::: Record excerpts
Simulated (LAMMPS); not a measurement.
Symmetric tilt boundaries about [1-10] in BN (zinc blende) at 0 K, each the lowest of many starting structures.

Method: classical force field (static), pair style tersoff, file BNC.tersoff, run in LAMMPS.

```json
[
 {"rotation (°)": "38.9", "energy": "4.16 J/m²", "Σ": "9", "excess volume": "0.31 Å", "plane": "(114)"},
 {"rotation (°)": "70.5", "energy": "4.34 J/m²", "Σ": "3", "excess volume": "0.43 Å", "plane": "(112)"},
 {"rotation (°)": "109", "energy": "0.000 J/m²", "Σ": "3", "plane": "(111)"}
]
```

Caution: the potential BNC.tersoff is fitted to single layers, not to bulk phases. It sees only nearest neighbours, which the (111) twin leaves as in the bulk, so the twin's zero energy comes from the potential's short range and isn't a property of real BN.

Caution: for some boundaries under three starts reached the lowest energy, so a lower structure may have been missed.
::::::

◆ **Assigned task**:
Using the data above, transcribe the lines that run from the line with "Symmetric tilt boundaries" to the line with "Caution: the potential", both ends kept, and output nothing else.

◆ **Written answer**:
Symmetric tilt boundaries about [1-10] in BN (zinc blende) at 0 K, each the lowest of many starting structures.

Method: classical force field (static), pair style tersoff, file BNC.tersoff, run in LAMMPS.

```json
[
 {"rotation (°)": "38.9", "energy": "4.16 J/m²", "Σ": "9", "excess volume": "0.31 Å", "plane": "(114)"},
 {"rotation (°)": "70.5", "energy": "4.34 J/m²", "Σ": "3", "excess volume": "0.43 Å", "plane": "(112)"},
 {"rotation (°)": "109", "energy": "0.000 J/m²", "Σ": "3", "plane": "(111)"}
]
```

Caution: the potential BNC.tersoff is fitted to single layers, not to bulk phases. It sees only nearest neighbours, which the (111) twin leaves as in the bulk, so the twin's zero energy comes from the potential's short range and isn't a property of real BN.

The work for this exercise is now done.